Beginning with the first line of the data below, set down each line exactly through the line that contains "POTCAR, in this".

⁂

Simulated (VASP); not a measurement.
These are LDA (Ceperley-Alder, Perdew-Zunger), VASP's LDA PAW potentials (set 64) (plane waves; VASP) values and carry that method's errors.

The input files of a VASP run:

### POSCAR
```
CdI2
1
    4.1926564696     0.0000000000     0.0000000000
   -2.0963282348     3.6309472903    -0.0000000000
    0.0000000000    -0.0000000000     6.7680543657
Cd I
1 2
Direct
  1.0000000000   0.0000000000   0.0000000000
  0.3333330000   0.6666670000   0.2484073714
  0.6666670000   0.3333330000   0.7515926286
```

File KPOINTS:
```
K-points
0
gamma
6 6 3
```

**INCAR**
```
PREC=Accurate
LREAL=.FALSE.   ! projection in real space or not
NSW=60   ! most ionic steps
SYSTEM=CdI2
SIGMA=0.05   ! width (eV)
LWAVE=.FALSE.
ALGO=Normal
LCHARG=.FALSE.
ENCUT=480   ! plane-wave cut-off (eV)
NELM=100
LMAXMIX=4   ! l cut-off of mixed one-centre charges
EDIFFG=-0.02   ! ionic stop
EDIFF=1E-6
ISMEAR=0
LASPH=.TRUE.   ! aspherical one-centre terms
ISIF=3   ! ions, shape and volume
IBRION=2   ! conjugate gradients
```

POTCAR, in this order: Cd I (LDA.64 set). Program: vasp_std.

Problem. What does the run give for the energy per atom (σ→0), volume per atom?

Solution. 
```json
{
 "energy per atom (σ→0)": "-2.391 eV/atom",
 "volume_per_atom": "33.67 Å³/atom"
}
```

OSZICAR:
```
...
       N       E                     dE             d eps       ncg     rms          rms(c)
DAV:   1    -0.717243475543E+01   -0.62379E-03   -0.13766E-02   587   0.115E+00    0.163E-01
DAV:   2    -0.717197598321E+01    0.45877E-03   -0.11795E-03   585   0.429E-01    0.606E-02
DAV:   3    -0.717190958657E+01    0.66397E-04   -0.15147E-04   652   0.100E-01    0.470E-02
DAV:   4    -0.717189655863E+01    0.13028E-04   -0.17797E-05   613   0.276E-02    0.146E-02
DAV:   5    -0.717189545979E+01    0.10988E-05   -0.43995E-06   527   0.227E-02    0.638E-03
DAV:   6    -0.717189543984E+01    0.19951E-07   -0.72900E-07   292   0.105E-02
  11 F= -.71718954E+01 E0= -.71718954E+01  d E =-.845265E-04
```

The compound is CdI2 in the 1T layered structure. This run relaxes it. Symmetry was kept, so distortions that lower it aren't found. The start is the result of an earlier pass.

⁂

YOUR RESPONSE:
Simulated (VASP); not a measurement.
These are LDA (Ceperley-Alder, Perdew-Zunger), VASP's LDA PAW potentials (set 64) (plane waves; VASP) values and carry that method's errors.

The input files of a VASP run:

### POSCAR
```
CdI2
1
    4.1926564696     0.0000000000     0.0000000000
   -2.0963282348     3.6309472903    -0.0000000000
    0.0000000000    -0.0000000000     6.7680543657
Cd I
1 2
Direct
  1.0000000000   0.0000000000   0.0000000000
  0.3333330000   0.6666670000   0.2484073714
  0.6666670000   0.3333330000   0.7515926286
```

File KPOINTS:
```
K-points
0
gamma
6 6 3
```

**INCAR**
```
PREC=Accurate
LREAL=.FALSE.   ! projection in real space or not
NSW=60   ! most ionic steps
SYSTEM=CdI2
SIGMA=0.05   ! width (eV)
LWAVE=.FALSE.
ALGO=Normal
LCHARG=.FALSE.
ENCUT=480   ! plane-wave cut-off (eV)
NELM=100
LMAXMIX=4   ! l cut-off of mixed one-centre charges
EDIFFG=-0.02   ! ionic stop
EDIFF=1E-6
ISMEAR=0
LASPH=.TRUE.   ! aspherical one-centre terms
ISIF=3   ! ions, shape and volume
IBRION=2   ! conjugate gradients
```

POTCAR, in this order: Cd I (LDA.64 set). Program: vasp_std.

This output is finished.